**Data to examine**
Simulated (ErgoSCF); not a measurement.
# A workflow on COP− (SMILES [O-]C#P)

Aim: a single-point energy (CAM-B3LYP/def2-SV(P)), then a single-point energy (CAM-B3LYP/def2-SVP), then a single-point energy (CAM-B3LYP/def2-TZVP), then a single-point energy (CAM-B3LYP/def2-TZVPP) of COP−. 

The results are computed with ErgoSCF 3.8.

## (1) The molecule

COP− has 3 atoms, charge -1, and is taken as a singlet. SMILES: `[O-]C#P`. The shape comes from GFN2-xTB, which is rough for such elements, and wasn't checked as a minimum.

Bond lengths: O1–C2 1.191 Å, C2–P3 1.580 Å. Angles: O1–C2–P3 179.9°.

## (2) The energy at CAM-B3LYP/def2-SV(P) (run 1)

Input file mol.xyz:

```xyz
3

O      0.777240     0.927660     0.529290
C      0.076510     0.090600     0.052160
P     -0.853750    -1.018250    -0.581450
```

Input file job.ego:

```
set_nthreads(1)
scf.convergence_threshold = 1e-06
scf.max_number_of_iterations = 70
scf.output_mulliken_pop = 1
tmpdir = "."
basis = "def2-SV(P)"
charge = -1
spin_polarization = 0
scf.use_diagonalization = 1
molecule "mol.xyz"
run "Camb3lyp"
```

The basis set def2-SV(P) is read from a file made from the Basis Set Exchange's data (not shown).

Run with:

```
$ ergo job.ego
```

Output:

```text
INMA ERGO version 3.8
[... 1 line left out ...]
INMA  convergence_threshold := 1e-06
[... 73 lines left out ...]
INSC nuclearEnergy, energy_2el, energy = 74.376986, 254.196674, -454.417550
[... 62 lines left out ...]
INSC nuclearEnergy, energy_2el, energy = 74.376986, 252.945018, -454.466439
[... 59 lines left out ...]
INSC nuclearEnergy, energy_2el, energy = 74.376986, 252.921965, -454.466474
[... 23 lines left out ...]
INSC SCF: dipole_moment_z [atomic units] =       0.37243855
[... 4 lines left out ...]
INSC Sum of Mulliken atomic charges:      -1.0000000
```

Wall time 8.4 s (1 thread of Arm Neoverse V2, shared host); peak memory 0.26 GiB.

**Brief**
Reproduce the entries above exactly, starting at their first line and finishing with the line that contains "## (1) The molecule".

**Exercise answer**
Simulated (ErgoSCF); not a measurement.
# A workflow on COP− (SMILES [O-]C#P)

Aim: a single-point energy (CAM-B3LYP/def2-SV(P)), then a single-point energy (CAM-B3LYP/def2-SVP), then a single-point energy (CAM-B3LYP/def2-TZVP), then a single-point energy (CAM-B3LYP/def2-TZVPP) of COP−. 

The results are computed with ErgoSCF 3.8.

## (1) The molecule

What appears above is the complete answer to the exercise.